[[ Data supplied, beginning ]]

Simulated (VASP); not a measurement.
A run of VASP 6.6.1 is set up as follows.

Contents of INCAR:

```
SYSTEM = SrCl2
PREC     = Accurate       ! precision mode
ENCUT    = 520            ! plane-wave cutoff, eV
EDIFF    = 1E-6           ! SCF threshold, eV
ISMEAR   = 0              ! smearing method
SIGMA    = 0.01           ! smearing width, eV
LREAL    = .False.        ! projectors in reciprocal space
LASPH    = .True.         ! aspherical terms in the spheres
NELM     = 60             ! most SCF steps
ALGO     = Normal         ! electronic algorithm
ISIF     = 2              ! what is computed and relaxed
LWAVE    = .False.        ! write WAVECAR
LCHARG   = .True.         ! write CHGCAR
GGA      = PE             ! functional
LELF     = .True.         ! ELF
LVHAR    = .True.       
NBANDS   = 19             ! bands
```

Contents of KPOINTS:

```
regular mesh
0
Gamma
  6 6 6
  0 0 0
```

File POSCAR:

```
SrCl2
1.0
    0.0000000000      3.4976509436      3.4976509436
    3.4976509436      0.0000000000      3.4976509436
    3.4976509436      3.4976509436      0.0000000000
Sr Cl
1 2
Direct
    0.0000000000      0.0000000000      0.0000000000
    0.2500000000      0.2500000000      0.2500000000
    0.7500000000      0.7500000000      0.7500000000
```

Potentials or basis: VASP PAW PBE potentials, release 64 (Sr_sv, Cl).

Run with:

[[ Data supplied, end ]]

> [Brief]:
Give back all of the data above without any alteration.

> [Task solution]:
Simulated (VASP); not a measurement.
A run of VASP 6.6.1 is set up as follows.

Contents of INCAR:

```
SYSTEM = SrCl2
PREC     = Accurate       ! precision mode
ENCUT    = 520            ! plane-wave cutoff, eV
EDIFF    = 1E-6           ! SCF threshold, eV
ISMEAR   = 0              ! smearing method
SIGMA    = 0.01           ! smearing width, eV
LREAL    = .False.        ! projectors in reciprocal space
LASPH    = .True.         ! aspherical terms in the spheres
NELM     = 60             ! most SCF steps
ALGO     = Normal         ! electronic algorithm
ISIF     = 2              ! what is computed and relaxed
LWAVE    = .False.        ! write WAVECAR
LCHARG   = .True.         ! write CHGCAR
GGA      = PE             ! functional
LELF     = .True.         ! ELF
LVHAR    = .True.       
NBANDS   = 19             ! bands
```

Contents of KPOINTS:

```
regular mesh
0
Gamma
  6 6 6
  0 0 0
```

File POSCAR:

```
SrCl2
1.0
    0.0000000000      3.4976509436      3.4976509436
    3.4976509436      0.0000000000      3.4976509436
    3.4976509436      3.4976509436      0.0000000000
Sr Cl
1 2
Direct
    0.0000000000      0.0000000000      0.0000000000
    0.2500000000      0.2500000000      0.2500000000
    0.7500000000      0.7500000000      0.7500000000
```

Potentials or basis: VASP PAW PBE potentials, release 64 (Sr_sv, Cl).

Run with:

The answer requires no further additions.